**Brief**
Repeat the whole listing exactly.

** Data supplied follows **
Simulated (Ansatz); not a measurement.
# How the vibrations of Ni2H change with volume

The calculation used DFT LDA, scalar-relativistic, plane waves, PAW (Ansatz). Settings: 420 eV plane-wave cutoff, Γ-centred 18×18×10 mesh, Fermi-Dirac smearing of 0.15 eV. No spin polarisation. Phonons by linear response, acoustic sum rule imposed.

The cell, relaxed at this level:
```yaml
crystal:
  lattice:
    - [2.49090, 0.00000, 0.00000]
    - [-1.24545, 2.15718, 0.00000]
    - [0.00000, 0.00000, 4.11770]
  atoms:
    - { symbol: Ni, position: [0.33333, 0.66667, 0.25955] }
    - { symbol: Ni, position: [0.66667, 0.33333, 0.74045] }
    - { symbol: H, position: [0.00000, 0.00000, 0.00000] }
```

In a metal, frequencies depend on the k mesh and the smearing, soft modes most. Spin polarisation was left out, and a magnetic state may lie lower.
** End of Data supplied **

**Task answer**
Simulated (Ansatz); not a measurement.
# How the vibrations of Ni2H change with volume

The calculation used DFT LDA, scalar-relativistic, plane waves, PAW (Ansatz). Settings: 420 eV plane-wave cutoff, Γ-centred 18×18×10 mesh, Fermi-Dirac smearing of 0.15 eV. No spin polarisation. Phonons by linear response, acoustic sum rule imposed.

The cell, relaxed at this level:
```yaml
crystal:
  lattice:
    - [2.49090, 0.00000, 0.00000]
    - [-1.24545, 2.15718, 0.00000]
    - [0.00000, 0.00000, 4.11770]
  atoms:
    - { symbol: Ni, position: [0.33333, 0.66667, 0.25955] }
    - { symbol: Ni, position: [0.66667, 0.33333, 0.74045] }
    - { symbol: H, position: [0.00000, 0.00000, 0.00000] }
```

In a metal, frequencies depend on the k mesh and the smearing, soft modes most. Spin polarisation was left out, and a magnetic state may lie lower.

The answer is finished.